Task item: An exact reproduction of all the entries below is required.

--------------------------------------------------

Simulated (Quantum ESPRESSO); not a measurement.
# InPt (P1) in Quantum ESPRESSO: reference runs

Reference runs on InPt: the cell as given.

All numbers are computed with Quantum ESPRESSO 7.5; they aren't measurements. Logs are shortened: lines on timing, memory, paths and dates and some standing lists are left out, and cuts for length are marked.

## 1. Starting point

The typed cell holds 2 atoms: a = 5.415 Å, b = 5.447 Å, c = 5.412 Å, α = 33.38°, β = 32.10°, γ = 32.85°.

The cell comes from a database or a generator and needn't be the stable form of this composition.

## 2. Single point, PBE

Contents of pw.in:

--------------------------------------------------

Your response:
Simulated (Quantum ESPRESSO); not a measurement.
# InPt (P1) in Quantum ESPRESSO: reference runs

Reference runs on InPt: the cell as given.

All numbers are computed with Quantum ESPRESSO 7.5; they aren't measurements. Logs are shortened: lines on timing, memory, paths and dates and some standing lists are left out, and cuts for length are marked.

## 1. Starting point

The typed cell holds 2 atoms: a = 5.415 Å, b = 5.447 Å, c = 5.412 Å, α = 33.38°, β = 32.10°, γ = 32.85°.

The cell comes from a database or a generator and needn't be the stable form of this composition.

## 2. Single point, PBE

Contents of pw.in:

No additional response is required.